Restate the data that follows exactly as it stands, beginning with the first line and ending with the line that contains "Lengths are in".

___

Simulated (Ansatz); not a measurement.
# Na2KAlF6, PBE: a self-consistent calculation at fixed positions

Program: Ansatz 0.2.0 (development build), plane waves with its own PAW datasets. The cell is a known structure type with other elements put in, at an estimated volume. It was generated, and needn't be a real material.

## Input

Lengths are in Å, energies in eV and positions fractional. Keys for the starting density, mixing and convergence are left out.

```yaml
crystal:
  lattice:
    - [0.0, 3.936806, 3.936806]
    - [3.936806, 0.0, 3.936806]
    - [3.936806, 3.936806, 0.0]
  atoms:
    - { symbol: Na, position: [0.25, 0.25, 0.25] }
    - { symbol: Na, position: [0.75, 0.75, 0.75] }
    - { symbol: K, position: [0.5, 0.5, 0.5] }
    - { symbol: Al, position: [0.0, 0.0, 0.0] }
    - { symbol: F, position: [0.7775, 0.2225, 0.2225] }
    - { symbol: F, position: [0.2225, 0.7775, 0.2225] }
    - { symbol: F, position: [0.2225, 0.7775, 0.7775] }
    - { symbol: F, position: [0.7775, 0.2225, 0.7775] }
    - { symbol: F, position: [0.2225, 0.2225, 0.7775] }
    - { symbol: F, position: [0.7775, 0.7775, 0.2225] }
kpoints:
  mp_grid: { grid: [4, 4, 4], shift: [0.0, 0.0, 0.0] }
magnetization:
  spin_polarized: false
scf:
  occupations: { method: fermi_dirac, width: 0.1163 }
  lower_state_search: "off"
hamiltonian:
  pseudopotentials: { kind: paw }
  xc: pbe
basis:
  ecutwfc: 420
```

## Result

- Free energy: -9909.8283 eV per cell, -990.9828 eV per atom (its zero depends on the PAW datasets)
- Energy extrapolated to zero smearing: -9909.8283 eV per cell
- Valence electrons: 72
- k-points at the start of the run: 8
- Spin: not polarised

___

■ Task output
Simulated (Ansatz); not a measurement.
# Na2KAlF6, PBE: a self-consistent calculation at fixed positions

Program: Ansatz 0.2.0 (development build), plane waves with its own PAW datasets. The cell is a known structure type with other elements put in, at an estimated volume. It was generated, and needn't be a real material.

## Input

Lengths are in Å, energies in eV and positions fractional. Keys for the starting density, mixing and convergence are left out.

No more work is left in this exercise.